*Requirement:*
Return all the entries. Match them word for word.

Records shown Block Start

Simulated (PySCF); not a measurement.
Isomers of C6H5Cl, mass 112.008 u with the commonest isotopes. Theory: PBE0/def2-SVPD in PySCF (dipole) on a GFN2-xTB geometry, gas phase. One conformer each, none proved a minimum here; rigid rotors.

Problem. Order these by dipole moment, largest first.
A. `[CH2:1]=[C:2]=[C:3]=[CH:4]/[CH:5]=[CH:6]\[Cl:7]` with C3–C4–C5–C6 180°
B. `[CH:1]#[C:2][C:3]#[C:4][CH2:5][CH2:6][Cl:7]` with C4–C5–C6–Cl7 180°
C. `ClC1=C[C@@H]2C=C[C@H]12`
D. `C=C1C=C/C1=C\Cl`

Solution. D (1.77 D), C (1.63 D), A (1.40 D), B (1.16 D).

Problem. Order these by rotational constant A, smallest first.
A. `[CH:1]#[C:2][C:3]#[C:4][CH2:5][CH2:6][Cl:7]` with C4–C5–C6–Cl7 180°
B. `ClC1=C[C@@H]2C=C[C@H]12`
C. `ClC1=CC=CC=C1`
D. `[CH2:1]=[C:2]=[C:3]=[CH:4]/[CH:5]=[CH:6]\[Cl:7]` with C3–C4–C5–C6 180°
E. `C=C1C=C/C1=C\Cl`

Records shown Block End

*Response area:*
Simulated (PySCF); not a measurement.
Isomers of C6H5Cl, mass 112.008 u with the commonest isotopes. Theory: PBE0/def2-SVPD in PySCF (dipole) on a GFN2-xTB geometry, gas phase. One conformer each, none proved a minimum here; rigid rotors.

Problem. Order these by dipole moment, largest first.
A. `[CH2:1]=[C:2]=[C:3]=[CH:4]/[CH:5]=[CH:6]\[Cl:7]` with C3–C4–C5–C6 180°
B. `[CH:1]#[C:2][C:3]#[C:4][CH2:5][CH2:6][Cl:7]` with C4–C5–C6–Cl7 180°
C. `ClC1=C[C@@H]2C=C[C@H]12`
D. `C=C1C=C/C1=C\Cl`

Solution. D (1.77 D), C (1.63 D), A (1.40 D), B (1.16 D).

Problem. Order these by rotational constant A, smallest first.
A. `[CH:1]#[C:2][C:3]#[C:4][CH2:5][CH2:6][Cl:7]` with C4–C5–C6–Cl7 180°
B. `ClC1=C[C@@H]2C=C[C@H]12`
C. `ClC1=CC=CC=C1`
D. `[CH2:1]=[C:2]=[C:3]=[CH:4]/[CH:5]=[CH:6]\[Cl:7]` with C3–C4–C5–C6 180°
E. `C=C1C=C/C1=C\Cl`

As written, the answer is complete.